***

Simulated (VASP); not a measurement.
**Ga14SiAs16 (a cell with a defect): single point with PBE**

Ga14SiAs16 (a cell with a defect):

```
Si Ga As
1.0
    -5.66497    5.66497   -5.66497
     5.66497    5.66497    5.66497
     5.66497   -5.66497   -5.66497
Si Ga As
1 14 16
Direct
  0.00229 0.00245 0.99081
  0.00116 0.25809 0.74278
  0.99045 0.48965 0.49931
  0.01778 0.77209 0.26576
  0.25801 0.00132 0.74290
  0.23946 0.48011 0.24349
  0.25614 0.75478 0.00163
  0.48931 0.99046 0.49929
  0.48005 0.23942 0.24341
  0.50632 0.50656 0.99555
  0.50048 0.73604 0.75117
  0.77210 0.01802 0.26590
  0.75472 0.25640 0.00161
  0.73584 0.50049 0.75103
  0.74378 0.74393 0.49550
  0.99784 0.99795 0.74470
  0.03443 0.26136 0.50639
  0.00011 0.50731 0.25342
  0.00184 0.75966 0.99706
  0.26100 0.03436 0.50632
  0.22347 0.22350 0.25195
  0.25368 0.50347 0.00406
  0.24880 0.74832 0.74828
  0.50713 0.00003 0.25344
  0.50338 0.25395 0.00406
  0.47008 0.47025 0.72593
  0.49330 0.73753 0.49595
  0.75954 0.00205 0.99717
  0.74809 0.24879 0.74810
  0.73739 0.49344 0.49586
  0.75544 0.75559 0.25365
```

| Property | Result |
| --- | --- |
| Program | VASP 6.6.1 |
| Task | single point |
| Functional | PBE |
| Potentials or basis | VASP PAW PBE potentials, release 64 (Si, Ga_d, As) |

***

ACTION ITEM => What is needed here is the full listing, restated word for word.

EXERCISE RESPONSE =>
Simulated (VASP); not a measurement.
**Ga14SiAs16 (a cell with a defect): single point with PBE**

Ga14SiAs16 (a cell with a defect):

```
Si Ga As
1.0
    -5.66497    5.66497   -5.66497
     5.66497    5.66497    5.66497
     5.66497   -5.66497   -5.66497
Si Ga As
1 14 16
Direct
  0.00229 0.00245 0.99081
  0.00116 0.25809 0.74278
  0.99045 0.48965 0.49931
  0.01778 0.77209 0.26576
  0.25801 0.00132 0.74290
  0.23946 0.48011 0.24349
  0.25614 0.75478 0.00163
  0.48931 0.99046 0.49929
  0.48005 0.23942 0.24341
  0.50632 0.50656 0.99555
  0.50048 0.73604 0.75117
  0.77210 0.01802 0.26590
  0.75472 0.25640 0.00161
  0.73584 0.50049 0.75103
  0.74378 0.74393 0.49550
  0.99784 0.99795 0.74470
  0.03443 0.26136 0.50639
  0.00011 0.50731 0.25342
  0.00184 0.75966 0.99706
  0.26100 0.03436 0.50632
  0.22347 0.22350 0.25195
  0.25368 0.50347 0.00406
  0.24880 0.74832 0.74828
  0.50713 0.00003 0.25344
  0.50338 0.25395 0.00406
  0.47008 0.47025 0.72593
  0.49330 0.73753 0.49595
  0.75954 0.00205 0.99717
  0.74809 0.24879 0.74810
  0.73739 0.49344 0.49586
  0.75544 0.75559 0.25365
```

| Property | Result |
| --- | --- |
| Program | VASP 6.6.1 |
| Task | single point |
| Functional | PBE |
| Potentials or basis | VASP PAW PBE potentials, release 64 (Si, Ga_d, As) |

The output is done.